### Extracted information ###

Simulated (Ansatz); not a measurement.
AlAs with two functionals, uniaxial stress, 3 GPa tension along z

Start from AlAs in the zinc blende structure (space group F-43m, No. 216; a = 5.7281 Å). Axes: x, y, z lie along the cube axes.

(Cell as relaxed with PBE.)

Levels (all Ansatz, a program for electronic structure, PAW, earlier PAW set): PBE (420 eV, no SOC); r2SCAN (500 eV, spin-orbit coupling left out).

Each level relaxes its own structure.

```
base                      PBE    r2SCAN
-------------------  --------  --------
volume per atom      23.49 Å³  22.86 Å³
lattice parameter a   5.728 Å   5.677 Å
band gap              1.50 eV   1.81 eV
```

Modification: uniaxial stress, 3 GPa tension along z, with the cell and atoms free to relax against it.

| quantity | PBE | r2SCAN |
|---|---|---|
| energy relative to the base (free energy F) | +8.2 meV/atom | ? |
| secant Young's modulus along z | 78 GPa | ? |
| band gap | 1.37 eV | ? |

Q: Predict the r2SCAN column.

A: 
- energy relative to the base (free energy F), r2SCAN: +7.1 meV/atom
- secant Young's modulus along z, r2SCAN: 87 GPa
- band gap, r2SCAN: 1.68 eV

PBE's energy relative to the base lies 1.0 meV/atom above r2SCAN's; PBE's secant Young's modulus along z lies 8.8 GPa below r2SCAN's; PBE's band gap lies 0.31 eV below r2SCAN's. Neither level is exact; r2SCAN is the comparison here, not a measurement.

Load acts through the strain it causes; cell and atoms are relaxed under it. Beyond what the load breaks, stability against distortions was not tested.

###

Work request
Starting with the line that holds "PBE | r2SCAN |" and ending with the line that holds "PBE's energy relative", retype every line in the data above exactly, and nothing else.

Answer area
| quantity | PBE | r2SCAN |
|---|---|---|
| energy relative to the base (free energy F) | +8.2 meV/atom | ? |
| secant Young's modulus along z | 78 GPa | ? |
| band gap | 1.37 eV | ? |

Q: Predict the r2SCAN column.

A: 
- energy relative to the base (free energy F), r2SCAN: +7.1 meV/atom
- secant Young's modulus along z, r2SCAN: 87 GPa
- band gap, r2SCAN: 1.68 eV

PBE's energy relative to the base lies 1.0 meV/atom above r2SCAN's; PBE's secant Young's modulus along z lies 8.8 GPa below r2SCAN's; PBE's band gap lies 0.31 eV below r2SCAN's. Neither level is exact; r2SCAN is the comparison here, not a measurement.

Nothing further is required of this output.